----------
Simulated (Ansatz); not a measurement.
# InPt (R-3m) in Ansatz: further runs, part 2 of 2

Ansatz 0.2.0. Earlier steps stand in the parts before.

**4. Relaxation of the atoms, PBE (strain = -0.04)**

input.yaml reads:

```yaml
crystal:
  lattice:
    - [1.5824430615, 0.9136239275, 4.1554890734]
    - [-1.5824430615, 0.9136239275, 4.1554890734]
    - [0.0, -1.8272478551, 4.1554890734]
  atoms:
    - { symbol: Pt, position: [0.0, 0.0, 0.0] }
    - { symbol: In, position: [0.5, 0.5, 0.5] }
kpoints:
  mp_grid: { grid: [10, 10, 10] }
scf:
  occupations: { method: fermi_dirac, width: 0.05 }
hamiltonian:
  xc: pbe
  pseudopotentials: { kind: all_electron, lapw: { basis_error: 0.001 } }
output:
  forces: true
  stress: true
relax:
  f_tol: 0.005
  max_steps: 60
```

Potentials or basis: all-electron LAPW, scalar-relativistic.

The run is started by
----------

Please write out, exactly as they appear above, only the lines in the stretch from the line with "Ansatz 0.2.0. Earlier" through the line with "Potentials or basis: all-electron".

Result:
Ansatz 0.2.0. Earlier steps stand in the parts before.

**4. Relaxation of the atoms, PBE (strain = -0.04)**

input.yaml reads:

```yaml
crystal:
  lattice:
    - [1.5824430615, 0.9136239275, 4.1554890734]
    - [-1.5824430615, 0.9136239275, 4.1554890734]
    - [0.0, -1.8272478551, 4.1554890734]
  atoms:
    - { symbol: Pt, position: [0.0, 0.0, 0.0] }
    - { symbol: In, position: [0.5, 0.5, 0.5] }
kpoints:
  mp_grid: { grid: [10, 10, 10] }
scf:
  occupations: { method: fermi_dirac, width: 0.05 }
hamiltonian:
  xc: pbe
  pseudopotentials: { kind: all_electron, lapw: { basis_error: 0.001 } }
output:
  forces: true
  stress: true
relax:
  f_tol: 0.005
  max_steps: 60
```

Potentials or basis: all-electron LAPW, scalar-relativistic.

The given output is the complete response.